Top of Listed records

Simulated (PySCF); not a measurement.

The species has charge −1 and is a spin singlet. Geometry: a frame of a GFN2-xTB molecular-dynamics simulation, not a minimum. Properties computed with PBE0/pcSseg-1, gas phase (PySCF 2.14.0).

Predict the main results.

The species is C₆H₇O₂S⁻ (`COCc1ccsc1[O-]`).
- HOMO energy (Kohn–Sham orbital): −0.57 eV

Bottom of Listed records

* **Work request**:
Repeat the records above line by line, from the first line through the line that contains "The species is".

* **Your response**:
Simulated (PySCF); not a measurement.

The species has charge −1 and is a spin singlet. Geometry: a frame of a GFN2-xTB molecular-dynamics simulation, not a minimum. Properties computed with PBE0/pcSseg-1, gas phase (PySCF 2.14.0).

Predict the main results.

The species is C₆H₇O₂S⁻ (`COCc1ccsc1[O-]`).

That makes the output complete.